- [REQUIREMENT]:
The answer must be every entry, given again word for word.

════════════════════
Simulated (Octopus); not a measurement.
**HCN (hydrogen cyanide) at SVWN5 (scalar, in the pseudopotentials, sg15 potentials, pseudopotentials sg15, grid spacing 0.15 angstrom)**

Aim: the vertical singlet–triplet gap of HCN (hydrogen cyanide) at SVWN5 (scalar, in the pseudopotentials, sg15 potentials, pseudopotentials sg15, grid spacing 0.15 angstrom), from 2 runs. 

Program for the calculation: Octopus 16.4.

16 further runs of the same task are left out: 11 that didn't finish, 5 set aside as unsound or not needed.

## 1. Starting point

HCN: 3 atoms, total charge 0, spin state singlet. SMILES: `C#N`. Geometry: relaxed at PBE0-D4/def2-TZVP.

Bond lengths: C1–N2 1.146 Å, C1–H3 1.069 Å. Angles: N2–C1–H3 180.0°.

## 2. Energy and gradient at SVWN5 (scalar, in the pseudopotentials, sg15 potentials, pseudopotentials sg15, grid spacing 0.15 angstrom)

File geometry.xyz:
════════════════════

- [WRITTEN ANSWER]:
Simulated (Octopus); not a measurement.
**HCN (hydrogen cyanide) at SVWN5 (scalar, in the pseudopotentials, sg15 potentials, pseudopotentials sg15, grid spacing 0.15 angstrom)**

Aim: the vertical singlet–triplet gap of HCN (hydrogen cyanide) at SVWN5 (scalar, in the pseudopotentials, sg15 potentials, pseudopotentials sg15, grid spacing 0.15 angstrom), from 2 runs. 

Program for the calculation: Octopus 16.4.

16 further runs of the same task are left out: 11 that didn't finish, 5 set aside as unsound or not needed.

## 1. Starting point

HCN: 3 atoms, total charge 0, spin state singlet. SMILES: `C#N`. Geometry: relaxed at PBE0-D4/def2-TZVP.

Bond lengths: C1–N2 1.146 Å, C1–H3 1.069 Å. Angles: N2–C1–H3 180.0°.

## 2. Energy and gradient at SVWN5 (scalar, in the pseudopotentials, sg15 potentials, pseudopotentials sg15, grid spacing 0.15 angstrom)

File geometry.xyz:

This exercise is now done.